Dataset |
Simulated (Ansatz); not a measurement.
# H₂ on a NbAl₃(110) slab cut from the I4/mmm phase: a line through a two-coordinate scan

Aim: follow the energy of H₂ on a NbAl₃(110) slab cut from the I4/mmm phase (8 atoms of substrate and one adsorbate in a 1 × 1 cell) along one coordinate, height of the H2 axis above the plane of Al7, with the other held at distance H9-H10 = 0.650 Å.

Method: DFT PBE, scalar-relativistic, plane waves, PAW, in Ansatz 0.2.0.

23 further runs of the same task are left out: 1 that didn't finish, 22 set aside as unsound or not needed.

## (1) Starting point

Required action | Each record is to be reproduced exactly as it appears.

Written reply |
Simulated (Ansatz); not a measurement.
# H₂ on a NbAl₃(110) slab cut from the I4/mmm phase: a line through a two-coordinate scan

Aim: follow the energy of H₂ on a NbAl₃(110) slab cut from the I4/mmm phase (8 atoms of substrate and one adsorbate in a 1 × 1 cell) along one coordinate, height of the H2 axis above the plane of Al7, with the other held at distance H9-H10 = 0.650 Å.

Method: DFT PBE, scalar-relativistic, plane waves, PAW, in Ansatz 0.2.0.

23 further runs of the same task are left out: 1 that didn't finish, 22 set aside as unsound or not needed.

## (1) Starting point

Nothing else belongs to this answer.